**SUPPLIED INFORMATION:**
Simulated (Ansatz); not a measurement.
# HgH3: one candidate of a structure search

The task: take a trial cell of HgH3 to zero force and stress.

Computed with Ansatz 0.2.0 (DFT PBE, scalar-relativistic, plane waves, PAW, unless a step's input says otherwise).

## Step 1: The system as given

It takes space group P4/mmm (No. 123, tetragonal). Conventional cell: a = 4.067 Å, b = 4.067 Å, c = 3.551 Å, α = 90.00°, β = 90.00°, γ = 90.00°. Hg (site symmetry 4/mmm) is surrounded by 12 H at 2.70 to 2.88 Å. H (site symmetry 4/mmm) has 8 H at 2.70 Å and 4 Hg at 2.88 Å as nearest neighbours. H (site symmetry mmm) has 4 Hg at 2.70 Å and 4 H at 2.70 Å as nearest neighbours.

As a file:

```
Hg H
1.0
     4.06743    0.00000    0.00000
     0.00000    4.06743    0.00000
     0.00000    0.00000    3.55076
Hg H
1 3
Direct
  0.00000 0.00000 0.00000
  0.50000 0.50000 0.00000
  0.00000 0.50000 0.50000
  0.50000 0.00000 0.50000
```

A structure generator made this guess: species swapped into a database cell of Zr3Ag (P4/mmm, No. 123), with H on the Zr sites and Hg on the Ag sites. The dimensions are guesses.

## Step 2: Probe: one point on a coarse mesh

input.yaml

**WORK TASK:** The complete listing must be printed again exactly as given.

**TASK RESULT:**
Simulated (Ansatz); not a measurement.
# HgH3: one candidate of a structure search

The task: take a trial cell of HgH3 to zero force and stress.

Computed with Ansatz 0.2.0 (DFT PBE, scalar-relativistic, plane waves, PAW, unless a step's input says otherwise).

## Step 1: The system as given

It takes space group P4/mmm (No. 123, tetragonal). Conventional cell: a = 4.067 Å, b = 4.067 Å, c = 3.551 Å, α = 90.00°, β = 90.00°, γ = 90.00°. Hg (site symmetry 4/mmm) is surrounded by 12 H at 2.70 to 2.88 Å. H (site symmetry 4/mmm) has 8 H at 2.70 Å and 4 Hg at 2.88 Å as nearest neighbours. H (site symmetry mmm) has 4 Hg at 2.70 Å and 4 H at 2.70 Å as nearest neighbours.

As a file:

```
Hg H
1.0
     4.06743    0.00000    0.00000
     0.00000    4.06743    0.00000
     0.00000    0.00000    3.55076
Hg H
1 3
Direct
  0.00000 0.00000 0.00000
  0.50000 0.50000 0.00000
  0.00000 0.50000 0.50000
  0.50000 0.00000 0.50000
```

A structure generator made this guess: species swapped into a database cell of Zr3Ag (P4/mmm, No. 123), with H on the Zr sites and Hg on the Ag sites. The dimensions are guesses.

## Step 2: Probe: one point on a coarse mesh

input.yaml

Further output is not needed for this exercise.